§ **Dataset**
※

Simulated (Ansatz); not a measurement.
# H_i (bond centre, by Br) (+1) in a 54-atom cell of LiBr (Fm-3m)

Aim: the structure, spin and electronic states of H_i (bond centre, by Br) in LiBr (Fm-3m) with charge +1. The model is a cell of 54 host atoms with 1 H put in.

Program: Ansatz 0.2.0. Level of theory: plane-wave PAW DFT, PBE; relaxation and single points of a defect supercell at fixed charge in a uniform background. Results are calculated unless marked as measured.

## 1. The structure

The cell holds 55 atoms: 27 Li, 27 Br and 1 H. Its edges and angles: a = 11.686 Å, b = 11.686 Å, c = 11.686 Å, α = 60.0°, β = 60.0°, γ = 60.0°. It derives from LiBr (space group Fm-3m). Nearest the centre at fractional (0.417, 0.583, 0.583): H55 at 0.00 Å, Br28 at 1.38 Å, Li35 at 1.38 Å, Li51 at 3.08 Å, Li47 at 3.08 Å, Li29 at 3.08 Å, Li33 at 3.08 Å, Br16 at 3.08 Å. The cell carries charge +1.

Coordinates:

※

The answer must hold exactly the lines of the entries above, from the first line through the line that contains "## 1. The structure", and no others.

§ **Answer box**
Simulated (Ansatz); not a measurement.
# H_i (bond centre, by Br) (+1) in a 54-atom cell of LiBr (Fm-3m)

Aim: the structure, spin and electronic states of H_i (bond centre, by Br) in LiBr (Fm-3m) with charge +1. The model is a cell of 54 host atoms with 1 H put in.

Program: Ansatz 0.2.0. Level of theory: plane-wave PAW DFT, PBE; relaxation and single points of a defect supercell at fixed charge in a uniform background. Results are calculated unless marked as measured.

## 1. The structure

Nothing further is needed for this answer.